**WORK TASK**
Copy the data exactly. No line may be skipped.

-*-

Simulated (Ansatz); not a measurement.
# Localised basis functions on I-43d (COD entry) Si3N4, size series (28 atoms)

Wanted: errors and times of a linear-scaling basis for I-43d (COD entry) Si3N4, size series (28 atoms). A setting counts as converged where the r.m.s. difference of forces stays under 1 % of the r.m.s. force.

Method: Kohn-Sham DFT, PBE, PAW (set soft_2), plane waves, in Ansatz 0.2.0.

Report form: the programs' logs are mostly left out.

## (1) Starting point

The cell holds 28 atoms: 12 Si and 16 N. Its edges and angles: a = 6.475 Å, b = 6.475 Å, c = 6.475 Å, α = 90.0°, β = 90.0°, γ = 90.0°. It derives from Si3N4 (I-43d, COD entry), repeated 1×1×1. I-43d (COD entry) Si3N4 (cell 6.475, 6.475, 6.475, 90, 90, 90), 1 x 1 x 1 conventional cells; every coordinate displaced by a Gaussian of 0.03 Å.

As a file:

-*-

**REPLY**
Simulated (Ansatz); not a measurement.
# Localised basis functions on I-43d (COD entry) Si3N4, size series (28 atoms)

Wanted: errors and times of a linear-scaling basis for I-43d (COD entry) Si3N4, size series (28 atoms). A setting counts as converged where the r.m.s. difference of forces stays under 1 % of the r.m.s. force.

Method: Kohn-Sham DFT, PBE, PAW (set soft_2), plane waves, in Ansatz 0.2.0.

Report form: the programs' logs are mostly left out.

## (1) Starting point

The cell holds 28 atoms: 12 Si and 16 N. Its edges and angles: a = 6.475 Å, b = 6.475 Å, c = 6.475 Å, α = 90.0°, β = 90.0°, γ = 90.0°. It derives from Si3N4 (I-43d, COD entry), repeated 1×1×1. I-43d (COD entry) Si3N4 (cell 6.475, 6.475, 6.475, 90, 90, 90), 1 x 1 x 1 conventional cells; every coordinate displaced by a Gaussian of 0.03 Å.

As a file:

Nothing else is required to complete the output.